** ASSIGNED TASK **
Instruction for the data below: set down exactly the lines from the line with "- Energy extrapolated" to the line with "1 | 14.99 |", inclusive, and no others.

»»

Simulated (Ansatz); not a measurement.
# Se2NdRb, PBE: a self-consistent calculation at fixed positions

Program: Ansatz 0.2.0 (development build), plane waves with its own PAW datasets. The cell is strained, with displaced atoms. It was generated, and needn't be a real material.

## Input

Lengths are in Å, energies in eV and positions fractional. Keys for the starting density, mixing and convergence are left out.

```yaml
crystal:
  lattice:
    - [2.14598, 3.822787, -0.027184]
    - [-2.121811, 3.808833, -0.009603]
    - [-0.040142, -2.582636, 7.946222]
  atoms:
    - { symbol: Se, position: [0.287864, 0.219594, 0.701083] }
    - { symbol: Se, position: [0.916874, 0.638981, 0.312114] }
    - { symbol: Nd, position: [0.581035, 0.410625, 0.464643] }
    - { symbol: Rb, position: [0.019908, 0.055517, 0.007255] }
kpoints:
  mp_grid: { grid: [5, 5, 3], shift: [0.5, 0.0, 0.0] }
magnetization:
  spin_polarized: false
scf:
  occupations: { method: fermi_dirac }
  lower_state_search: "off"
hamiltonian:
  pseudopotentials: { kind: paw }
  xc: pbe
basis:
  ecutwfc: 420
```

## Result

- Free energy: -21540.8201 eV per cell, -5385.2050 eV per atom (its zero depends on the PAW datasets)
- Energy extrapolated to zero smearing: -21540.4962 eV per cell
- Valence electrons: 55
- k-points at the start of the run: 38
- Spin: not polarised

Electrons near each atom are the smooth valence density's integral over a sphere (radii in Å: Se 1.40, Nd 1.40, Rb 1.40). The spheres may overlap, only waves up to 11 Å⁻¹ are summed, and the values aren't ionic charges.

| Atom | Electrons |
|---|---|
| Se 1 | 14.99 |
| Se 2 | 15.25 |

««

** WRITTEN SOLUTION **
- Energy extrapolated to zero smearing: -21540.4962 eV per cell
- Valence electrons: 55
- k-points at the start of the run: 38
- Spin: not polarised

Electrons near each atom are the smooth valence density's integral over a sphere (radii in Å: Se 1.40, Nd 1.40, Rb 1.40). The spheres may overlap, only waves up to 11 Å⁻¹ are summed, and the values aren't ionic charges.

| Atom | Electrons |
|---|---|
| Se 1 | 14.99 |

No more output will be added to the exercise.